Listed records>
* * * * * * *

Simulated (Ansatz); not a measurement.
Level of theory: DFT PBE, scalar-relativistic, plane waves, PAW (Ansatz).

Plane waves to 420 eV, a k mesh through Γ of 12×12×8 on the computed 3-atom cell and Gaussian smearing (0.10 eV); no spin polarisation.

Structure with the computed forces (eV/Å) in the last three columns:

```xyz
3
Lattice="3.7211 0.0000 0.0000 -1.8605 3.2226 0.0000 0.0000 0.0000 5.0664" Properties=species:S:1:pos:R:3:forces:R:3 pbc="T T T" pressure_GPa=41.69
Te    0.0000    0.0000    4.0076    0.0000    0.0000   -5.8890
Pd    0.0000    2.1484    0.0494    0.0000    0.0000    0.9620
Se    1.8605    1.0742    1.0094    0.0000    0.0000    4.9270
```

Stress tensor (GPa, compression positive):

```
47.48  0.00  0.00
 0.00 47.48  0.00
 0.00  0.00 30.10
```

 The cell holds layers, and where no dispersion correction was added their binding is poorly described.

* * * * * * *

The first line of the entries above marks where to begin; repeat each line exactly through the one that contains "Plane waves to", and include that line.

Simulated (Ansatz); not a measurement.
Level of theory: DFT PBE, scalar-relativistic, plane waves, PAW (Ansatz).

Plane waves to 420 eV, a k mesh through Γ of 12×12×8 on the computed 3-atom cell and Gaussian smearing (0.10 eV); no spin polarisation.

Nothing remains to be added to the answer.